▸ **Work order**: Start with the first line of the material. Repeat each line exactly through the one that contains "substrate | 0.43 |".

------------------------------------

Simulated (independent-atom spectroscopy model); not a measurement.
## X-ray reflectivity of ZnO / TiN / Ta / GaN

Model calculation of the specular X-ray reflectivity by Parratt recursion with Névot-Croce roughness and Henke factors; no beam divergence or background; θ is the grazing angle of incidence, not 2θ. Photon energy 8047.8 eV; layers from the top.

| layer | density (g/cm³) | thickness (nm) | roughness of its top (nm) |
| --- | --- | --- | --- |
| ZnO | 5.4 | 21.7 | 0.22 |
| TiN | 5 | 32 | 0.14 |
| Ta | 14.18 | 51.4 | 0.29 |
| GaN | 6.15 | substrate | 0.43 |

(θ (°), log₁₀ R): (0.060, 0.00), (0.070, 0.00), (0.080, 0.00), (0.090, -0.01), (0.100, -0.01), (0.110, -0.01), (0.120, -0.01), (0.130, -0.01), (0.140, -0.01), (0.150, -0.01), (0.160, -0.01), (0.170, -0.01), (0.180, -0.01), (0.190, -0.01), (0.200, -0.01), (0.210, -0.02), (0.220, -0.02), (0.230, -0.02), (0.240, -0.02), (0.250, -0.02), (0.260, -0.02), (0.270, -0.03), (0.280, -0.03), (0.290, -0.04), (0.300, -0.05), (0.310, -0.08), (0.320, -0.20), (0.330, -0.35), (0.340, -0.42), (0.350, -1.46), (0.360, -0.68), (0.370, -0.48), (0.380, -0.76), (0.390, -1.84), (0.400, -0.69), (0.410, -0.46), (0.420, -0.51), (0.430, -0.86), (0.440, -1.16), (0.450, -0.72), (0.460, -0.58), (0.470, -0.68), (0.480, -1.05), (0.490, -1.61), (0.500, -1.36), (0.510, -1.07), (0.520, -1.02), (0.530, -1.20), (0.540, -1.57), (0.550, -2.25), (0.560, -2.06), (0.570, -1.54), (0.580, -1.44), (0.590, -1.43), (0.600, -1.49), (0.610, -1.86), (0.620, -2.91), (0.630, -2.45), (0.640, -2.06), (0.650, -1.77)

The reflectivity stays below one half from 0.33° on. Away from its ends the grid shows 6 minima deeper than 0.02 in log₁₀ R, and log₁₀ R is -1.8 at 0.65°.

------------------------------------

▸ **Answer space**:
Simulated (independent-atom spectroscopy model); not a measurement.
## X-ray reflectivity of ZnO / TiN / Ta / GaN

Model calculation of the specular X-ray reflectivity by Parratt recursion with Névot-Croce roughness and Henke factors; no beam divergence or background; θ is the grazing angle of incidence, not 2θ. Photon energy 8047.8 eV; layers from the top.

| layer | density (g/cm³) | thickness (nm) | roughness of its top (nm) |
| --- | --- | --- | --- |
| ZnO | 5.4 | 21.7 | 0.22 |
| TiN | 5 | 32 | 0.14 |
| Ta | 14.18 | 51.4 | 0.29 |
| GaN | 6.15 | substrate | 0.43 |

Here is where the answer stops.